Work instruction → Every single entry must be reproduced precisely.

Recorded data →
'''
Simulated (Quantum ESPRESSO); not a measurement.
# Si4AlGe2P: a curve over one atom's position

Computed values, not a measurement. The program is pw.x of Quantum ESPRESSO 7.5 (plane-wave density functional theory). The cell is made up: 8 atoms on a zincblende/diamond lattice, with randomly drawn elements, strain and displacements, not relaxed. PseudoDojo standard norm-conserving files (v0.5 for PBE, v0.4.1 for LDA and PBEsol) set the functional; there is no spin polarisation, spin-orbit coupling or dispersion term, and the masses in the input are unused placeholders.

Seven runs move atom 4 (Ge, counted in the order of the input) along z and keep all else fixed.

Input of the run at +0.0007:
'''

Answer box →
Simulated (Quantum ESPRESSO); not a measurement.
# Si4AlGe2P: a curve over one atom's position

Computed values, not a measurement. The program is pw.x of Quantum ESPRESSO 7.5 (plane-wave density functional theory). The cell is made up: 8 atoms on a zincblende/diamond lattice, with randomly drawn elements, strain and displacements, not relaxed. PseudoDojo standard norm-conserving files (v0.5 for PBE, v0.4.1 for LDA and PBEsol) set the functional; there is no spin polarisation, spin-orbit coupling or dispersion term, and the masses in the input are unused placeholders.

Seven runs move atom 4 (Ge, counted in the order of the input) along z and keep all else fixed.

Input of the run at +0.0007:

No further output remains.